**Brief:** Starting with the line that contains "The cell: 10" and stopping after the line that contains "So far. Step", return each line below exactly as written, with no others.

--

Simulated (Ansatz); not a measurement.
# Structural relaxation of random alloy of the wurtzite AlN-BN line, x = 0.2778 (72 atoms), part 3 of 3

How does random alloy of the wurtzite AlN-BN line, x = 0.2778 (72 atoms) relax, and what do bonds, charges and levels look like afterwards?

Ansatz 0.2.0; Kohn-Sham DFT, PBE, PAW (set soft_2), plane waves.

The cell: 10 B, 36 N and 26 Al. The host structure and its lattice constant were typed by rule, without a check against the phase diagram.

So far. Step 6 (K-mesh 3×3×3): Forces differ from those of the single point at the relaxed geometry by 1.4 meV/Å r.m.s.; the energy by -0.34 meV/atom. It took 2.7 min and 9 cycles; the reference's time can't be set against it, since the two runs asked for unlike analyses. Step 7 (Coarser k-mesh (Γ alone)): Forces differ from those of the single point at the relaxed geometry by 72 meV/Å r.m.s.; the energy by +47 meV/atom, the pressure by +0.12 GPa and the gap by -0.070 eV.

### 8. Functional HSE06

--

**Expected answer:**
The cell: 10 B, 36 N and 26 Al. The host structure and its lattice constant were typed by rule, without a check against the phase diagram.

So far. Step 6 (K-mesh 3×3×3): Forces differ from those of the single point at the relaxed geometry by 1.4 meV/Å r.m.s.; the energy by -0.34 meV/atom. It took 2.7 min and 9 cycles; the reference's time can't be set against it, since the two runs asked for unlike analyses. Step 7 (Coarser k-mesh (Γ alone)): Forces differ from those of the single point at the relaxed geometry by 72 meV/Å r.m.s.; the energy by +47 meV/atom, the pressure by +0.12 GPa and the gap by -0.070 eV.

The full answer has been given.